### TASK ITEM
The line that contains "Task: Cell and" marks the end: retype the data below exactly from its first line through that line.

### RECORDS SUPPLIED
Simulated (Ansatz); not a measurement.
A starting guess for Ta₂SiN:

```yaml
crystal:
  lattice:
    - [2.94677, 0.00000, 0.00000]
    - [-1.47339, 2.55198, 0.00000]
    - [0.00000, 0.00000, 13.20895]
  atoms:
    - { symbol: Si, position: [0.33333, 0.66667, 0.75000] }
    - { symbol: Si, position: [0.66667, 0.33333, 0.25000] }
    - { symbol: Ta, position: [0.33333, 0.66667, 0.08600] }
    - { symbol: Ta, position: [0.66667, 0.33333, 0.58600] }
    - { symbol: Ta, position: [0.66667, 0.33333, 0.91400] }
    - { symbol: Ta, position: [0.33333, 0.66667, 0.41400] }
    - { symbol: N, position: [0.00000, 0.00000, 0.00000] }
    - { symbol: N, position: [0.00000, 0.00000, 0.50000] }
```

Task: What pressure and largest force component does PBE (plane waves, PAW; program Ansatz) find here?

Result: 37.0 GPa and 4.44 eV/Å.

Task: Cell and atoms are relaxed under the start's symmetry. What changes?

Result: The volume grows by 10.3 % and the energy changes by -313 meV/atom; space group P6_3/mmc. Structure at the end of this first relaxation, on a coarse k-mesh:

### RESPONSE
Simulated (Ansatz); not a measurement.
A starting guess for Ta₂SiN:

```yaml
crystal:
  lattice:
    - [2.94677, 0.00000, 0.00000]
    - [-1.47339, 2.55198, 0.00000]
    - [0.00000, 0.00000, 13.20895]
  atoms:
    - { symbol: Si, position: [0.33333, 0.66667, 0.75000] }
    - { symbol: Si, position: [0.66667, 0.33333, 0.25000] }
    - { symbol: Ta, position: [0.33333, 0.66667, 0.08600] }
    - { symbol: Ta, position: [0.66667, 0.33333, 0.58600] }
    - { symbol: Ta, position: [0.66667, 0.33333, 0.91400] }
    - { symbol: Ta, position: [0.33333, 0.66667, 0.41400] }
    - { symbol: N, position: [0.00000, 0.00000, 0.00000] }
    - { symbol: N, position: [0.00000, 0.00000, 0.50000] }
```

Task: What pressure and largest force component does PBE (plane waves, PAW; program Ansatz) find here?

Result: 37.0 GPa and 4.44 eV/Å.

Task: Cell and atoms are relaxed under the start's symmetry. What changes?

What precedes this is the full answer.